● **Required action**
Write out, word for word, only the data from its first line to the line containing "A diatomic species, drawn".

== Provided material ==

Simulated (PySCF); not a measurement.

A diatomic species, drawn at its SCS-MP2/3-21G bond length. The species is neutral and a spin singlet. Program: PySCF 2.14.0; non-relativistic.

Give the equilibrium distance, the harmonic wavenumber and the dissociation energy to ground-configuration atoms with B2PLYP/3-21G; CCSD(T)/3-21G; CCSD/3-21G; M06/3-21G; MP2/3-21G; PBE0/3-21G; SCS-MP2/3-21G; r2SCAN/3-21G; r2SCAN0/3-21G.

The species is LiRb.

===

● **Answer box**
Simulated (PySCF); not a measurement.

A diatomic species, drawn at its SCS-MP2/3-21G bond length. The species is neutral and a spin singlet. Program: PySCF 2.14.0; non-relativistic.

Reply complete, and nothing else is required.